• **Exercise**
Retype all the records with nothing changed.

------------------------------------------------

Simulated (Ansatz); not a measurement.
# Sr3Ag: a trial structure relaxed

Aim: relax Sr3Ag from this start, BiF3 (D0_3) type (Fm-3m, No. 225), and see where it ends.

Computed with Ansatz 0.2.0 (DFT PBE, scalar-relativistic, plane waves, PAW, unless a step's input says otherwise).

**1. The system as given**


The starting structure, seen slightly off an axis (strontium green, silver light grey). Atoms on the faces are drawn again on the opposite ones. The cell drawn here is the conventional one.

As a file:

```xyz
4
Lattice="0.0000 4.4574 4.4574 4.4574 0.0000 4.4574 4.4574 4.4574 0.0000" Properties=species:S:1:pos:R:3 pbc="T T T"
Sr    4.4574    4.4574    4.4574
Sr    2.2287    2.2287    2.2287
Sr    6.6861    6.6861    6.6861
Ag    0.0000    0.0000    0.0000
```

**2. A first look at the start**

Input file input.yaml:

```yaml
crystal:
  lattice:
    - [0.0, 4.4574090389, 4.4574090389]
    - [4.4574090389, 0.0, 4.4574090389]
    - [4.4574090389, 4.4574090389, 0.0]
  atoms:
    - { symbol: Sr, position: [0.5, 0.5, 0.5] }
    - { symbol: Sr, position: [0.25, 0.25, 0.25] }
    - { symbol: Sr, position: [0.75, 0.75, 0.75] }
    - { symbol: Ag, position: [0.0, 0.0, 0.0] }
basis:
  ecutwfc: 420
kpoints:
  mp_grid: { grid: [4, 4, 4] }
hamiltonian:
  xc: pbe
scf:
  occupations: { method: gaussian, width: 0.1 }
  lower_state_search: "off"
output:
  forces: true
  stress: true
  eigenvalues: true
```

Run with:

------------------------------------------------

• **Problem solution**
Simulated (Ansatz); not a measurement.
# Sr3Ag: a trial structure relaxed

Aim: relax Sr3Ag from this start, BiF3 (D0_3) type (Fm-3m, No. 225), and see where it ends.

Computed with Ansatz 0.2.0 (DFT PBE, scalar-relativistic, plane waves, PAW, unless a step's input says otherwise).

**1. The system as given**


The starting structure, seen slightly off an axis (strontium green, silver light grey). Atoms on the faces are drawn again on the opposite ones. The cell drawn here is the conventional one.

As a file:

```xyz
4
Lattice="0.0000 4.4574 4.4574 4.4574 0.0000 4.4574 4.4574 4.4574 0.0000" Properties=species:S:1:pos:R:3 pbc="T T T"
Sr    4.4574    4.4574    4.4574
Sr    2.2287    2.2287    2.2287
Sr    6.6861    6.6861    6.6861
Ag    0.0000    0.0000    0.0000
```

**2. A first look at the start**

Input file input.yaml:

```yaml
crystal:
  lattice:
    - [0.0, 4.4574090389, 4.4574090389]
    - [4.4574090389, 0.0, 4.4574090389]
    - [4.4574090389, 4.4574090389, 0.0]
  atoms:
    - { symbol: Sr, position: [0.5, 0.5, 0.5] }
    - { symbol: Sr, position: [0.25, 0.25, 0.25] }
    - { symbol: Sr, position: [0.75, 0.75, 0.75] }
    - { symbol: Ag, position: [0.0, 0.0, 0.0] }
basis:
  ecutwfc: 420
kpoints:
  mp_grid: { grid: [4, 4, 4] }
hamiltonian:
  xc: pbe
scf:
  occupations: { method: gaussian, width: 0.1 }
  lower_state_search: "off"
output:
  forces: true
  stress: true
  eigenvalues: true
```

Run with:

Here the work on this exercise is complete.